» DATA RECORDS:
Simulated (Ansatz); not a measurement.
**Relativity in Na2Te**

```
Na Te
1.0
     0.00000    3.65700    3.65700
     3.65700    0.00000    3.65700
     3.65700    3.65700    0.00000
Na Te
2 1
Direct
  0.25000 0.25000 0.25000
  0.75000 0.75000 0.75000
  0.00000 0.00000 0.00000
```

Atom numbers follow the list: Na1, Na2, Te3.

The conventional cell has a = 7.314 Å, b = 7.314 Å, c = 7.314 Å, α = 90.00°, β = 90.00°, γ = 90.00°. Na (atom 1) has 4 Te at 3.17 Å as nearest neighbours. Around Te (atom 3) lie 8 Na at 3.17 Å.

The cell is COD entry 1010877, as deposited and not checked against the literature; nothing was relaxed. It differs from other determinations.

» ASSIGNED TASK: Would you return the whole listing exactly as written?

» YOUR RESPONSE:
Simulated (Ansatz); not a measurement.
**Relativity in Na2Te**

```
Na Te
1.0
     0.00000    3.65700    3.65700
     3.65700    0.00000    3.65700
     3.65700    3.65700    0.00000
Na Te
2 1
Direct
  0.25000 0.25000 0.25000
  0.75000 0.75000 0.75000
  0.00000 0.00000 0.00000
```

Atom numbers follow the list: Na1, Na2, Te3.

The conventional cell has a = 7.314 Å, b = 7.314 Å, c = 7.314 Å, α = 90.00°, β = 90.00°, γ = 90.00°. Na (atom 1) has 4 Te at 3.17 Å as nearest neighbours. Around Te (atom 3) lie 8 Na at 3.17 Å.

The cell is COD entry 1010877, as deposited and not checked against the literature; nothing was relaxed. It differs from other determinations.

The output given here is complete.